**Provided records**.
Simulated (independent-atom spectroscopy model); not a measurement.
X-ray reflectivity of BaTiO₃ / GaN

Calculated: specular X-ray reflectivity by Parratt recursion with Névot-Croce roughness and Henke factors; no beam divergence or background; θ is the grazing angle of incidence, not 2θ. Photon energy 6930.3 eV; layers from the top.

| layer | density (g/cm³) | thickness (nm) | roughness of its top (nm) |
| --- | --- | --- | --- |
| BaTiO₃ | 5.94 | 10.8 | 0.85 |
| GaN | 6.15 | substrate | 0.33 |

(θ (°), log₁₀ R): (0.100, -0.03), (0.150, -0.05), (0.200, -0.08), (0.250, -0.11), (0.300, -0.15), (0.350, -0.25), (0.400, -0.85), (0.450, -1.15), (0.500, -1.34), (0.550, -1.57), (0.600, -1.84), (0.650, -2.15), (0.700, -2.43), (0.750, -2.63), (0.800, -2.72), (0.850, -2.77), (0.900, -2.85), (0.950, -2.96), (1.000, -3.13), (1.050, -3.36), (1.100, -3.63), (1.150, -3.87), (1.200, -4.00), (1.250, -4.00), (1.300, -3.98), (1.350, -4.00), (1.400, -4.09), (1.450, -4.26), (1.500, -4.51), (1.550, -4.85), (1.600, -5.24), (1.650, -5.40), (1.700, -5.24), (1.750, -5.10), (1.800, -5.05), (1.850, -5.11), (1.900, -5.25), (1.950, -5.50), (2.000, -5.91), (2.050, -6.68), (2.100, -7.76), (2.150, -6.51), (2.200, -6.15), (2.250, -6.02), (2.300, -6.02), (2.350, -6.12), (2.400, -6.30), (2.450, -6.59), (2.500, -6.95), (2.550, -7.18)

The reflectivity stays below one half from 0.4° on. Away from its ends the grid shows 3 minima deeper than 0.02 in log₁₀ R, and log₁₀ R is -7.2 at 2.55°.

**Work order**. Taking the entries above, write out exactly each line from the one holding "10.8 | 0.85 |" to the one holding "(θ (°), log₁₀", both included, and stop there.

**Answer area**.
| BaTiO₃ | 5.94 | 10.8 | 0.85 |
| GaN | 6.15 | substrate | 0.33 |

(θ (°), log₁₀ R): (0.100, -0.03), (0.150, -0.05), (0.200, -0.08), (0.250, -0.11), (0.300, -0.15), (0.350, -0.25), (0.400, -0.85), (0.450, -1.15), (0.500, -1.34), (0.550, -1.57), (0.600, -1.84), (0.650, -2.15), (0.700, -2.43), (0.750, -2.63), (0.800, -2.72), (0.850, -2.77), (0.900, -2.85), (0.950, -2.96), (1.000, -3.13), (1.050, -3.36), (1.100, -3.63), (1.150, -3.87), (1.200, -4.00), (1.250, -4.00), (1.300, -3.98), (1.350, -4.00), (1.400, -4.09), (1.450, -4.26), (1.500, -4.51), (1.550, -4.85), (1.600, -5.24), (1.650, -5.40), (1.700, -5.24), (1.750, -5.10), (1.800, -5.05), (1.850, -5.11), (1.900, -5.25), (1.950, -5.50), (2.000, -5.91), (2.050, -6.68), (2.100, -7.76), (2.150, -6.51), (2.200, -6.15), (2.250, -6.02), (2.300, -6.02), (2.350, -6.12), (2.400, -6.30), (2.450, -6.59), (2.500, -6.95), (2.550, -7.18)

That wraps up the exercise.